Exercise – In the listing below, find the line containing "Se5 and H6, 5.01 Å." and the line containing "### What is". Repeat exactly those two lines and every line between them.

(Beginning of Information supplied)

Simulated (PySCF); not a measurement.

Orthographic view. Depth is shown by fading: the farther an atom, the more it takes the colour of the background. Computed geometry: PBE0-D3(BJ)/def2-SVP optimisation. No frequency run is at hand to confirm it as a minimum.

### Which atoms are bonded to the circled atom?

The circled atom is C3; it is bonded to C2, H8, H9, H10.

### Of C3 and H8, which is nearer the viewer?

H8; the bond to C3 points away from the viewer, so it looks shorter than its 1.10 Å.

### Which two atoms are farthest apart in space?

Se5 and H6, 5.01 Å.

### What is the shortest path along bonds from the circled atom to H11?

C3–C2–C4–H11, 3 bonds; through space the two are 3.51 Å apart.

(End of Information supplied)

Exercise output –
Se5 and H6, 5.01 Å.

### What is the shortest path along bonds from the circled atom to H11?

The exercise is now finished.